Required action -
The expected output is every entry, repeated word for word.

Data supplied -
......
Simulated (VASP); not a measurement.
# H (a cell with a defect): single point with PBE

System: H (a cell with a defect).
......

Written answer -
Simulated (VASP); not a measurement.
# H (a cell with a defect): single point with PBE

System: H (a cell with a defect).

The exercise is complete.